>>>>

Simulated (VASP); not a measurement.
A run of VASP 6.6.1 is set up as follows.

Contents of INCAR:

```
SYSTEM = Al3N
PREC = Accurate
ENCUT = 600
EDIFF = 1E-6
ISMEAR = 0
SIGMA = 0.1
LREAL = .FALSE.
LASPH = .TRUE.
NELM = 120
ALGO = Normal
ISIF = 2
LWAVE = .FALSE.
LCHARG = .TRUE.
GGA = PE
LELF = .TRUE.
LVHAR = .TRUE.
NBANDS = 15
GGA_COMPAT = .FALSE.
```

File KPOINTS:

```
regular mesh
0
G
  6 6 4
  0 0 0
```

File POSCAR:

<<<<

_Work item_: Please retype the listing above with no line missing.

_Written response_:
Simulated (VASP); not a measurement.
A run of VASP 6.6.1 is set up as follows.

Contents of INCAR:

```
SYSTEM = Al3N
PREC = Accurate
ENCUT = 600
EDIFF = 1E-6
ISMEAR = 0
SIGMA = 0.1
LREAL = .FALSE.
LASPH = .TRUE.
NELM = 120
ALGO = Normal
ISIF = 2
LWAVE = .FALSE.
LCHARG = .TRUE.
GGA = PE
LELF = .TRUE.
LVHAR = .TRUE.
NBANDS = 15
GGA_COMPAT = .FALSE.
```

File KPOINTS:

```
regular mesh
0
G
  6 6 4
  0 0 0
```

File POSCAR:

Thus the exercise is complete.